▸ **WORK ITEM**:
After reading the data, copy it out in full and exactly.

▸ **DATA EXTRACT**:
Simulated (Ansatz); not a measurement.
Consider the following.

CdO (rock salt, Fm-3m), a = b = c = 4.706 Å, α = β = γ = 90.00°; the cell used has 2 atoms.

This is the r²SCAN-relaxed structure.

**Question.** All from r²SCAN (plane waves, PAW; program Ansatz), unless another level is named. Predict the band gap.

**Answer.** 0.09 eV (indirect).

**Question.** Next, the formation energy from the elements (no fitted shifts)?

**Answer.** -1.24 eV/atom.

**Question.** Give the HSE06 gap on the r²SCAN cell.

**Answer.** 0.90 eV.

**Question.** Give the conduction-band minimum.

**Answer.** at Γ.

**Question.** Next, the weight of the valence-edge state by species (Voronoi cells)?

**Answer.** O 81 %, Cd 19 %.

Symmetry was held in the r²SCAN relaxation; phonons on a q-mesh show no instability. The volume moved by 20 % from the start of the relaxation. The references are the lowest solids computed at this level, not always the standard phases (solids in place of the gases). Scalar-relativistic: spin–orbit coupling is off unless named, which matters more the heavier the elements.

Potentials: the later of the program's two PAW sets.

▸ **RESPONSE AREA**:
Simulated (Ansatz); not a measurement.
Consider the following.

CdO (rock salt, Fm-3m), a = b = c = 4.706 Å, α = β = γ = 90.00°; the cell used has 2 atoms.

This is the r²SCAN-relaxed structure.

**Question.** All from r²SCAN (plane waves, PAW; program Ansatz), unless another level is named. Predict the band gap.

**Answer.** 0.09 eV (indirect).

**Question.** Next, the formation energy from the elements (no fitted shifts)?

**Answer.** -1.24 eV/atom.

**Question.** Give the HSE06 gap on the r²SCAN cell.

**Answer.** 0.90 eV.

**Question.** Give the conduction-band minimum.

**Answer.** at Γ.

**Question.** Next, the weight of the valence-edge state by species (Voronoi cells)?

**Answer.** O 81 %, Cd 19 %.

Symmetry was held in the r²SCAN relaxation; phonons on a q-mesh show no instability. The volume moved by 20 % from the start of the relaxation. The references are the lowest solids computed at this level, not always the standard phases (solids in place of the gases). Scalar-relativistic: spin–orbit coupling is off unless named, which matters more the heavier the elements.

Potentials: the later of the program's two PAW sets.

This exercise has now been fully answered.